> **Material supplied**:
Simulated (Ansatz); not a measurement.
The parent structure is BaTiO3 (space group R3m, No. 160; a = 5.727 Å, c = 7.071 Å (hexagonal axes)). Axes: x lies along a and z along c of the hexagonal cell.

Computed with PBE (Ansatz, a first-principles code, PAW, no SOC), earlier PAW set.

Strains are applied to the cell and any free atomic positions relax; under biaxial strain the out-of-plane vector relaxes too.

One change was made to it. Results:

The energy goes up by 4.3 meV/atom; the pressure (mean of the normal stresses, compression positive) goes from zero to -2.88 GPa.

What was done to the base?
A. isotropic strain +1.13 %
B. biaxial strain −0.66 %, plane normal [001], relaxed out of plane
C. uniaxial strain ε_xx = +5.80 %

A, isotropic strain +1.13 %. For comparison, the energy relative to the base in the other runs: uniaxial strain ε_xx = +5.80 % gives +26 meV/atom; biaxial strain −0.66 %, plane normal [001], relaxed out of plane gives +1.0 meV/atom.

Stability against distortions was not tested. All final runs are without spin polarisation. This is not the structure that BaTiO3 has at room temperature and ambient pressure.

> **Exercise**:
All of the material must be reproduced exactly.

> **Exercise output**:
Simulated (Ansatz); not a measurement.
The parent structure is BaTiO3 (space group R3m, No. 160; a = 5.727 Å, c = 7.071 Å (hexagonal axes)). Axes: x lies along a and z along c of the hexagonal cell.

Computed with PBE (Ansatz, a first-principles code, PAW, no SOC), earlier PAW set.

Strains are applied to the cell and any free atomic positions relax; under biaxial strain the out-of-plane vector relaxes too.

One change was made to it. Results:

The energy goes up by 4.3 meV/atom; the pressure (mean of the normal stresses, compression positive) goes from zero to -2.88 GPa.

What was done to the base?
A. isotropic strain +1.13 %
B. biaxial strain −0.66 %, plane normal [001], relaxed out of plane
C. uniaxial strain ε_xx = +5.80 %

A, isotropic strain +1.13 %. For comparison, the energy relative to the base in the other runs: uniaxial strain ε_xx = +5.80 % gives +26 meV/atom; biaxial strain −0.66 %, plane normal [001], relaxed out of plane gives +1.0 meV/atom.

Stability against distortions was not tested. All final runs are without spin polarisation. This is not the structure that BaTiO3 has at room temperature and ambient pressure.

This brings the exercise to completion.